ACTIVITY
Your task is to repeat the entries exactly from their first line through the line with "Al 7 | 2.22 |", and to stop there.

LISTED ENTRIES
▼
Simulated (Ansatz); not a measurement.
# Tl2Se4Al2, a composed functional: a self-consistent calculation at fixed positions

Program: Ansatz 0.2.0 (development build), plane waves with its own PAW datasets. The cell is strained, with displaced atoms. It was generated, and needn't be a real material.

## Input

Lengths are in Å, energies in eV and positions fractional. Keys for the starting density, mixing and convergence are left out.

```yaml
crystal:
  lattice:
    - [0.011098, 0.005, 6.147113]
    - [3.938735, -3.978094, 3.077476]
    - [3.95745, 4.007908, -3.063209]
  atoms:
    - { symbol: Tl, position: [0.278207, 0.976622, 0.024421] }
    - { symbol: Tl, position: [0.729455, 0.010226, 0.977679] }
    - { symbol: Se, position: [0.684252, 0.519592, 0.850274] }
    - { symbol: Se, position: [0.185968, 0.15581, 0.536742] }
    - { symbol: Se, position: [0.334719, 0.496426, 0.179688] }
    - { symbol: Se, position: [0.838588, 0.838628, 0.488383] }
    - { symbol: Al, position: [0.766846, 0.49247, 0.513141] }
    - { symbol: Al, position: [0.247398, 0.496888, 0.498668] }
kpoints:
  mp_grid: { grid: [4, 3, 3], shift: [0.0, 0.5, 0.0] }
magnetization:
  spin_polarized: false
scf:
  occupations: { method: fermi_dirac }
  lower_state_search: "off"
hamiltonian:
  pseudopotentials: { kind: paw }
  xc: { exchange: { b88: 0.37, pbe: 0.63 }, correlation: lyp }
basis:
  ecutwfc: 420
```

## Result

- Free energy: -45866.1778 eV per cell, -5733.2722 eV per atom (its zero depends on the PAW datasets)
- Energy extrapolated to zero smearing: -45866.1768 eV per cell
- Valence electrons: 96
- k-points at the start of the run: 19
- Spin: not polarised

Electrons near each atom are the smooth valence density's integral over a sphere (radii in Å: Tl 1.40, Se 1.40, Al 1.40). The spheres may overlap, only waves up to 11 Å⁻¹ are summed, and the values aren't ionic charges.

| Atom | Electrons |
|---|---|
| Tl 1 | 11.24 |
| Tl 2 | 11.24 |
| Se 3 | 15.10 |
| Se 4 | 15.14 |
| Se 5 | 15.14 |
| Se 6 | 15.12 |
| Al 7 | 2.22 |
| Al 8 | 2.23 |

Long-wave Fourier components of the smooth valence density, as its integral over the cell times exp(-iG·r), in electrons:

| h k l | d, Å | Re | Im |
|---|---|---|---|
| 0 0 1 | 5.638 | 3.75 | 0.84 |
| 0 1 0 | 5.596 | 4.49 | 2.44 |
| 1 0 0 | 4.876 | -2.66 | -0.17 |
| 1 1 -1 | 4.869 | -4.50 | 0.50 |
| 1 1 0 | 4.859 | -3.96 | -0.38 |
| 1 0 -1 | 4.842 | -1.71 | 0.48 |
▲

EXERCISE OUTPUT
Simulated (Ansatz); not a measurement.
# Tl2Se4Al2, a composed functional: a self-consistent calculation at fixed positions

Program: Ansatz 0.2.0 (development build), plane waves with its own PAW datasets. The cell is strained, with displaced atoms. It was generated, and needn't be a real material.

## Input

Lengths are in Å, energies in eV and positions fractional. Keys for the starting density, mixing and convergence are left out.

```yaml
crystal:
  lattice:
    - [0.011098, 0.005, 6.147113]
    - [3.938735, -3.978094, 3.077476]
    - [3.95745, 4.007908, -3.063209]
  atoms:
    - { symbol: Tl, position: [0.278207, 0.976622, 0.024421] }
    - { symbol: Tl, position: [0.729455, 0.010226, 0.977679] }
    - { symbol: Se, position: [0.684252, 0.519592, 0.850274] }
    - { symbol: Se, position: [0.185968, 0.15581, 0.536742] }
    - { symbol: Se, position: [0.334719, 0.496426, 0.179688] }
    - { symbol: Se, position: [0.838588, 0.838628, 0.488383] }
    - { symbol: Al, position: [0.766846, 0.49247, 0.513141] }
    - { symbol: Al, position: [0.247398, 0.496888, 0.498668] }
kpoints:
  mp_grid: { grid: [4, 3, 3], shift: [0.0, 0.5, 0.0] }
magnetization:
  spin_polarized: false
scf:
  occupations: { method: fermi_dirac }
  lower_state_search: "off"
hamiltonian:
  pseudopotentials: { kind: paw }
  xc: { exchange: { b88: 0.37, pbe: 0.63 }, correlation: lyp }
basis:
  ecutwfc: 420
```

## Result

- Free energy: -45866.1778 eV per cell, -5733.2722 eV per atom (its zero depends on the PAW datasets)
- Energy extrapolated to zero smearing: -45866.1768 eV per cell
- Valence electrons: 96
- k-points at the start of the run: 19
- Spin: not polarised

Electrons near each atom are the smooth valence density's integral over a sphere (radii in Å: Tl 1.40, Se 1.40, Al 1.40). The spheres may overlap, only waves up to 11 Å⁻¹ are summed, and the values aren't ionic charges.

| Atom | Electrons |
|---|---|
| Tl 1 | 11.24 |
| Tl 2 | 11.24 |
| Se 3 | 15.10 |
| Se 4 | 15.14 |
| Se 5 | 15.14 |
| Se 6 | 15.12 |
| Al 7 | 2.22 |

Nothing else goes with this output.